Brief: Set down, exactly, every line from the top of the listing through the one holding "The structure derives".

Excerpted records:
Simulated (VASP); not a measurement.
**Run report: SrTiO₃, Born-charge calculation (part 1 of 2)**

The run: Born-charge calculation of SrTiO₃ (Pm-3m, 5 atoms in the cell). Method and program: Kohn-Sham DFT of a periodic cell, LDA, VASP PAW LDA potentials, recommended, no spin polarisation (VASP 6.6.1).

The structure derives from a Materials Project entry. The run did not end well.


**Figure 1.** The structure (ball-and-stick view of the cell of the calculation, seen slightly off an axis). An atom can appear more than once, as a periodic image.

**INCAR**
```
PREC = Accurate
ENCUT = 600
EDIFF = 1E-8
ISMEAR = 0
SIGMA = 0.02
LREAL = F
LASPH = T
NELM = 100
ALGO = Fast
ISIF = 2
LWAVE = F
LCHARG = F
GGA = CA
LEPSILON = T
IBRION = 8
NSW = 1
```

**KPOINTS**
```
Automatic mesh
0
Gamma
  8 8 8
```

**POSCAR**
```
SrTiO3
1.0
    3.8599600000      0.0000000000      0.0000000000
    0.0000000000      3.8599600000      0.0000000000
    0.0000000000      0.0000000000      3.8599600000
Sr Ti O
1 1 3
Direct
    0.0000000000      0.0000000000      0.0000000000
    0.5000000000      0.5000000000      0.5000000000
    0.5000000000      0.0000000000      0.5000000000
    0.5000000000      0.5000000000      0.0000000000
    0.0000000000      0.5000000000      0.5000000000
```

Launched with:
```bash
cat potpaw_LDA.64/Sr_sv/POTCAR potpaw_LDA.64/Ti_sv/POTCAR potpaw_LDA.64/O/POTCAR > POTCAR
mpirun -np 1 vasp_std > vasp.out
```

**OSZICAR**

Answer box:
Simulated (VASP); not a measurement.
**Run report: SrTiO₃, Born-charge calculation (part 1 of 2)**

The run: Born-charge calculation of SrTiO₃ (Pm-3m, 5 atoms in the cell). Method and program: Kohn-Sham DFT of a periodic cell, LDA, VASP PAW LDA potentials, recommended, no spin polarisation (VASP 6.6.1).

The structure derives from a Materials Project entry. The run did not end well.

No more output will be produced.